→ **Record set**:
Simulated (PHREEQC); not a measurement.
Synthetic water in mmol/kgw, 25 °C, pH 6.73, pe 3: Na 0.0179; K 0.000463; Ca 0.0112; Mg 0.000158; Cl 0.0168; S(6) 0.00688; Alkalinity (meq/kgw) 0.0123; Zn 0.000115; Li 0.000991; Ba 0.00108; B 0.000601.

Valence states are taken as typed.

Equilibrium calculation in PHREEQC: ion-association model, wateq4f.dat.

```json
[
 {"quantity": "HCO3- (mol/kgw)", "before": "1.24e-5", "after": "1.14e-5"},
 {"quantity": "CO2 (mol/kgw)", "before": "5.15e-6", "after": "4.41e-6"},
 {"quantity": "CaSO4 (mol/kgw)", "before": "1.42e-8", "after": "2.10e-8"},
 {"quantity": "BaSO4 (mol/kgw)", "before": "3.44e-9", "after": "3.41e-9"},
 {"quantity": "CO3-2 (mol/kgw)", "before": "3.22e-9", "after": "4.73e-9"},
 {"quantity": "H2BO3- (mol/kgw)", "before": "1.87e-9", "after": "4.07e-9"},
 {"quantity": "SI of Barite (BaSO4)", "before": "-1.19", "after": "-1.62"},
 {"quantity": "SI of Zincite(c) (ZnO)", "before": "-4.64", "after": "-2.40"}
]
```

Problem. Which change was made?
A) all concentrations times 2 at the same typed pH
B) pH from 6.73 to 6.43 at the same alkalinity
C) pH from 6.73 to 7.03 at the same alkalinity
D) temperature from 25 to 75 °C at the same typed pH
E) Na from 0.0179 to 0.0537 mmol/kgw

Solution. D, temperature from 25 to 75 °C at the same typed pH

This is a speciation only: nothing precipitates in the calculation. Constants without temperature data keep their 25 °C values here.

→ **Requirement**:
Write down again, exactly as given, only the lines above that fall from the line with "B) pH from 6.73" to the line with "Solution. D, temperature", inclusive.

→ **Response**:
B) pH from 6.73 to 6.43 at the same alkalinity
C) pH from 6.73 to 7.03 at the same alkalinity
D) temperature from 25 to 75 °C at the same typed pH
E) Na from 0.0179 to 0.0537 mmol/kgw

Solution. D, temperature from 25 to 75 °C at the same typed pH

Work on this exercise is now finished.